**Task item**
Retype the data below, every word of it, exactly.

Top of Dataset records

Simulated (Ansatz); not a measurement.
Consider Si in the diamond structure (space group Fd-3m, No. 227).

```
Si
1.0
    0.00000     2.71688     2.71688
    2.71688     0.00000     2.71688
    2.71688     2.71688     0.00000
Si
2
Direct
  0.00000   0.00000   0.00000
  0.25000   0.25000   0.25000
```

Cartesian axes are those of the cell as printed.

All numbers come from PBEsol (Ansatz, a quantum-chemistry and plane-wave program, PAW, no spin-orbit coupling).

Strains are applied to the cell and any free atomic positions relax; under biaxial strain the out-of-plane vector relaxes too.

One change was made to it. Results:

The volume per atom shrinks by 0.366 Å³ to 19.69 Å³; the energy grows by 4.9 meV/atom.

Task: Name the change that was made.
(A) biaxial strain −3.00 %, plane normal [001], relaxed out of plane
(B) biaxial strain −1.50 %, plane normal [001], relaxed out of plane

Bottom of Dataset records

**Solution**
Simulated (Ansatz); not a measurement.
Consider Si in the diamond structure (space group Fd-3m, No. 227).

```
Si
1.0
    0.00000     2.71688     2.71688
    2.71688     0.00000     2.71688
    2.71688     2.71688     0.00000
Si
2
Direct
  0.00000   0.00000   0.00000
  0.25000   0.25000   0.25000
```

Cartesian axes are those of the cell as printed.

All numbers come from PBEsol (Ansatz, a quantum-chemistry and plane-wave program, PAW, no spin-orbit coupling).

Strains are applied to the cell and any free atomic positions relax; under biaxial strain the out-of-plane vector relaxes too.

One change was made to it. Results:

The volume per atom shrinks by 0.366 Å³ to 19.69 Å³; the energy grows by 4.9 meV/atom.

Task: Name the change that was made.
(A) biaxial strain −3.00 %, plane normal [001], relaxed out of plane
(B) biaxial strain −1.50 %, plane normal [001], relaxed out of plane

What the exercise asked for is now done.